#### WORK REQUEST
Starting at the first line of the entries below, output every line exactly, up to and including the line with "Problem. How long".

━━ ENTRIES PROVIDED ━━

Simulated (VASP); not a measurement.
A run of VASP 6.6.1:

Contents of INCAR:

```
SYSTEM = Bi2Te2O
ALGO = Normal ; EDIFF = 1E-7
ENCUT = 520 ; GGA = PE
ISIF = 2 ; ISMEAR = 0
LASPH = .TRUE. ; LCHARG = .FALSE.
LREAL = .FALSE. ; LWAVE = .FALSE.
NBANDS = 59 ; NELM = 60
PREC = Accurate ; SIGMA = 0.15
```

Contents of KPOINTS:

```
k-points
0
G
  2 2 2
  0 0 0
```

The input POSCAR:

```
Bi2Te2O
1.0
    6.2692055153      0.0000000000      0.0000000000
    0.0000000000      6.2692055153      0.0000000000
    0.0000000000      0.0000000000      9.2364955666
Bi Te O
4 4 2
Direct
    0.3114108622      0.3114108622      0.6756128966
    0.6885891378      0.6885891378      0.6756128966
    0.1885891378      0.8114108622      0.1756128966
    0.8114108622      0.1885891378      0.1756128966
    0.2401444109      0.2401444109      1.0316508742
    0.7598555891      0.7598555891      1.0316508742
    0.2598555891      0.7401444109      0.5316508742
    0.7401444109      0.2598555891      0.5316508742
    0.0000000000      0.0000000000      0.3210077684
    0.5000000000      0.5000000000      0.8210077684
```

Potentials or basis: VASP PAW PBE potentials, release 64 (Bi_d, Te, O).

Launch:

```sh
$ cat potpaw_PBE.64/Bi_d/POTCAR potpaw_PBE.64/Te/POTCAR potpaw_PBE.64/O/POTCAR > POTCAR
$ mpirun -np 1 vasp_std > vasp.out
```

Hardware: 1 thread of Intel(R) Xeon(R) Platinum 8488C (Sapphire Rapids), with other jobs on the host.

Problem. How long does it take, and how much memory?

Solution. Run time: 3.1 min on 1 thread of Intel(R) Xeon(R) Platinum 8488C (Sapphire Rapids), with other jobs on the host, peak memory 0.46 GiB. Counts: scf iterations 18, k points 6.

━━━

#### RESULT
Simulated (VASP); not a measurement.
A run of VASP 6.6.1:

Contents of INCAR:

```
SYSTEM = Bi2Te2O
ALGO = Normal ; EDIFF = 1E-7
ENCUT = 520 ; GGA = PE
ISIF = 2 ; ISMEAR = 0
LASPH = .TRUE. ; LCHARG = .FALSE.
LREAL = .FALSE. ; LWAVE = .FALSE.
NBANDS = 59 ; NELM = 60
PREC = Accurate ; SIGMA = 0.15
```

Contents of KPOINTS:

```
k-points
0
G
  2 2 2
  0 0 0
```

The input POSCAR:

```
Bi2Te2O
1.0
    6.2692055153      0.0000000000      0.0000000000
    0.0000000000      6.2692055153      0.0000000000
    0.0000000000      0.0000000000      9.2364955666
Bi Te O
4 4 2
Direct
    0.3114108622      0.3114108622      0.6756128966
    0.6885891378      0.6885891378      0.6756128966
    0.1885891378      0.8114108622      0.1756128966
    0.8114108622      0.1885891378      0.1756128966
    0.2401444109      0.2401444109      1.0316508742
    0.7598555891      0.7598555891      1.0316508742
    0.2598555891      0.7401444109      0.5316508742
    0.7401444109      0.2598555891      0.5316508742
    0.0000000000      0.0000000000      0.3210077684
    0.5000000000      0.5000000000      0.8210077684
```

Potentials or basis: VASP PAW PBE potentials, release 64 (Bi_d, Te, O).

Launch:

```sh
$ cat potpaw_PBE.64/Bi_d/POTCAR potpaw_PBE.64/Te/POTCAR potpaw_PBE.64/O/POTCAR > POTCAR
$ mpirun -np 1 vasp_std > vasp.out
```

Hardware: 1 thread of Intel(R) Xeon(R) Platinum 8488C (Sapphire Rapids), with other jobs on the host.

Problem. How long does it take, and how much memory?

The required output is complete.